_Work task_
Repeat exactly the opening lines of the records, ending with the line that contains "The calculation used".

Information given: Begin

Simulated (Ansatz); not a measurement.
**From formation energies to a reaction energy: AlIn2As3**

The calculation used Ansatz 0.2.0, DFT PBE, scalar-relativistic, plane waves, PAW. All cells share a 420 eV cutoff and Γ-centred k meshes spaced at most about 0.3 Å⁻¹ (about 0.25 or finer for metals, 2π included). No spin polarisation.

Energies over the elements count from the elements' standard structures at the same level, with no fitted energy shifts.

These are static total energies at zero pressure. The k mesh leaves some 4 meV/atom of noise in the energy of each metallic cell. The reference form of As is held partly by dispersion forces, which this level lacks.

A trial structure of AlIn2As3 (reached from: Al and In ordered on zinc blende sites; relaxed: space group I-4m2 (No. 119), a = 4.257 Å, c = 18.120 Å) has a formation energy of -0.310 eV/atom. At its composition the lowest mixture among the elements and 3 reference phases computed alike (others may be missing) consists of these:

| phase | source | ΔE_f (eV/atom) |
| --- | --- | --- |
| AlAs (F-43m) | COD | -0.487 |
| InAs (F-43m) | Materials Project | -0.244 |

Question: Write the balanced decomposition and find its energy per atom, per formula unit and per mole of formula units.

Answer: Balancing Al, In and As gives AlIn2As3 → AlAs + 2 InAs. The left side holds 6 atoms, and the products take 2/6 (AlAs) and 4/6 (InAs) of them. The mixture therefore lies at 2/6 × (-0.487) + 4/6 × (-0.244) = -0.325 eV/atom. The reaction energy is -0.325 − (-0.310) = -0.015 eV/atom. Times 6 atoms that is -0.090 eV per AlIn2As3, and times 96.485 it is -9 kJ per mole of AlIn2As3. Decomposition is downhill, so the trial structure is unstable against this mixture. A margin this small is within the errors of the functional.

Information given: End

_Written response_
Simulated (Ansatz); not a measurement.
**From formation energies to a reaction energy: AlIn2As3**

The calculation used Ansatz 0.2.0, DFT PBE, scalar-relativistic, plane waves, PAW. All cells share a 420 eV cutoff and Γ-centred k meshes spaced at most about 0.3 Å⁻¹ (about 0.25 or finer for metals, 2π included). No spin polarisation.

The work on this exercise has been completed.